Excerpted data ::
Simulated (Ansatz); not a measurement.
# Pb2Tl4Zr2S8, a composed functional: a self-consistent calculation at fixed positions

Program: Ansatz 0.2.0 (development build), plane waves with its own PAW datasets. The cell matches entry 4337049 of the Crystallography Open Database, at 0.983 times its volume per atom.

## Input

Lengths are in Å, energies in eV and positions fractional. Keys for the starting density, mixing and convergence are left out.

Assigned task :: The answer should contain every line of the data, unchanged.

Exercise solution ::
Simulated (Ansatz); not a measurement.
# Pb2Tl4Zr2S8, a composed functional: a self-consistent calculation at fixed positions

Program: Ansatz 0.2.0 (development build), plane waves with its own PAW datasets. The cell matches entry 4337049 of the Crystallography Open Database, at 0.983 times its volume per atom.

## Input

Lengths are in Å, energies in eV and positions fractional. Keys for the starting density, mixing and convergence are left out.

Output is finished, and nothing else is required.